EXERCISE: Return the records exactly, keeping every line as it is.

——————

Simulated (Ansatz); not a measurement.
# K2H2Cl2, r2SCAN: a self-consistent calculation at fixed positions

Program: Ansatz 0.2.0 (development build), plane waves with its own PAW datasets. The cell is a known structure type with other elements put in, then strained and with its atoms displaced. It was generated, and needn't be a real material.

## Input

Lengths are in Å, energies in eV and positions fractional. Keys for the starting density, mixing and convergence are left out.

——————

TASK ANSWER:
Simulated (Ansatz); not a measurement.
# K2H2Cl2, r2SCAN: a self-consistent calculation at fixed positions

Program: Ansatz 0.2.0 (development build), plane waves with its own PAW datasets. The cell is a known structure type with other elements put in, then strained and with its atoms displaced. It was generated, and needn't be a real material.

## Input

Lengths are in Å, energies in eV and positions fractional. Keys for the starting density, mixing and convergence are left out.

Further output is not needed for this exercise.